*WORK ORDER*.
Return every line below exactly, without dropping any.

*DATA FOR REVIEW*.
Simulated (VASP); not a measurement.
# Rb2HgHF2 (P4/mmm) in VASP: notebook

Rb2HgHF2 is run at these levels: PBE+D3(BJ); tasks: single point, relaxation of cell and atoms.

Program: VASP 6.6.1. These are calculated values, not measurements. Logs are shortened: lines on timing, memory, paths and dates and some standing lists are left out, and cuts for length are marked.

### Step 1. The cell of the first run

*EXERCISE ANSWER*.
Simulated (VASP); not a measurement.
# Rb2HgHF2 (P4/mmm) in VASP: notebook

Rb2HgHF2 is run at these levels: PBE+D3(BJ); tasks: single point, relaxation of cell and atoms.

Program: VASP 6.6.1. These are calculated values, not measurements. Logs are shortened: lines on timing, memory, paths and dates and some standing lists are left out, and cuts for length are marked.

### Step 1. The cell of the first run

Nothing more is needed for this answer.